● WORK TASK:
Go through the listing and retype each line exactly.

● INFORMATION GIVEN:
***

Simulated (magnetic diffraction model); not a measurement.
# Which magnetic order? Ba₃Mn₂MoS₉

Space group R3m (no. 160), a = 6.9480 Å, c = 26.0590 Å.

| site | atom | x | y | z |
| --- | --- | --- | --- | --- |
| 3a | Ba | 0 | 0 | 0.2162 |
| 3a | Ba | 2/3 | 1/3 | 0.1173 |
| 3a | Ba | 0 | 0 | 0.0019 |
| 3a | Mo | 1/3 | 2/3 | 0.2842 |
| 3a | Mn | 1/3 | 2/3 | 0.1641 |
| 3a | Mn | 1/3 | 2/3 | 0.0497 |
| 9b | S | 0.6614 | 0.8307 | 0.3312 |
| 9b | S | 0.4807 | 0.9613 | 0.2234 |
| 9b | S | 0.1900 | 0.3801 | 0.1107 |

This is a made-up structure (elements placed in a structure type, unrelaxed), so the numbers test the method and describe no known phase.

***

● EXERCISE ANSWER:
Simulated (magnetic diffraction model); not a measurement.
# Which magnetic order? Ba₃Mn₂MoS₉

Space group R3m (no. 160), a = 6.9480 Å, c = 26.0590 Å.

| site | atom | x | y | z |
| --- | --- | --- | --- | --- |
| 3a | Ba | 0 | 0 | 0.2162 |
| 3a | Ba | 2/3 | 1/3 | 0.1173 |
| 3a | Ba | 0 | 0 | 0.0019 |
| 3a | Mo | 1/3 | 2/3 | 0.2842 |
| 3a | Mn | 1/3 | 2/3 | 0.1641 |
| 3a | Mn | 1/3 | 2/3 | 0.0497 |
| 9b | S | 0.6614 | 0.8307 | 0.3312 |
| 9b | S | 0.4807 | 0.9613 | 0.2234 |
| 9b | S | 0.1900 | 0.3801 | 0.1107 |

This is a made-up structure (elements placed in a structure type, unrelaxed), so the numbers test the method and describe no known phase.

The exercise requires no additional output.